• **ACTION ITEM**: In the entries below, find the line with "Q: Fit y = c1" and the line with "A: Least squares". Print those two and everything between them exactly, and nothing else.

• **ENTRIES PROVIDED**:
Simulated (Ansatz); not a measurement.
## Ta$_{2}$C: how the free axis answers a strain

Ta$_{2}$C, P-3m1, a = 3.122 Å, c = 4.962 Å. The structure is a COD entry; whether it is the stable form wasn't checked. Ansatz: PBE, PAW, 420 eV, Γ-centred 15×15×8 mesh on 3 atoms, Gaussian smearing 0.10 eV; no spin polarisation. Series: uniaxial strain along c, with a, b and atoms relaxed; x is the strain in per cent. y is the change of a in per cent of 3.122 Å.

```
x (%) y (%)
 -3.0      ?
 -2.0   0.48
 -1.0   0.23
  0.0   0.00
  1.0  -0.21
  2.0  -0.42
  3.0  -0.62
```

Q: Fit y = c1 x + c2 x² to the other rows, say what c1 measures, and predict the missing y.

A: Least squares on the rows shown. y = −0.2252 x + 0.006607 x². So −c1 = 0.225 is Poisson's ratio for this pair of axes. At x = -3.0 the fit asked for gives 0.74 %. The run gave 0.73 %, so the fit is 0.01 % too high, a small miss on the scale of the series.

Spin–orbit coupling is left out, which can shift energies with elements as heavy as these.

• **EXERCISE ANSWER**:
Q: Fit y = c1 x + c2 x² to the other rows, say what c1 measures, and predict the missing y.

A: Least squares on the rows shown. y = −0.2252 x + 0.006607 x². So −c1 = 0.225 is Poisson's ratio for this pair of axes. At x = -3.0 the fit asked for gives 0.74 %. The run gave 0.73 %, so the fit is 0.01 % too high, a small miss on the scale of the series.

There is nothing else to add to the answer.